:: Assigned task ::
In the data below, find the line that contains "Most raw output is cut from this account." and the line that contains "In doubt: a". Copy both, plus every line between them, exactly.

:: Supplied material ::
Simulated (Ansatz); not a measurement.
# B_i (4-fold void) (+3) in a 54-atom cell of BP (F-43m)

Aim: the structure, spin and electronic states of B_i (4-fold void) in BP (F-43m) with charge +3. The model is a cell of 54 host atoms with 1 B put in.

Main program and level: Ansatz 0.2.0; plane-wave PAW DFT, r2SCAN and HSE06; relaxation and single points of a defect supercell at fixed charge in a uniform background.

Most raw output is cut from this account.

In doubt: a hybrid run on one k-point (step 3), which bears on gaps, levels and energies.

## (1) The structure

:: Answer area ::
Most raw output is cut from this account.

In doubt: a hybrid run on one k-point (step 3), which bears on gaps, levels and energies.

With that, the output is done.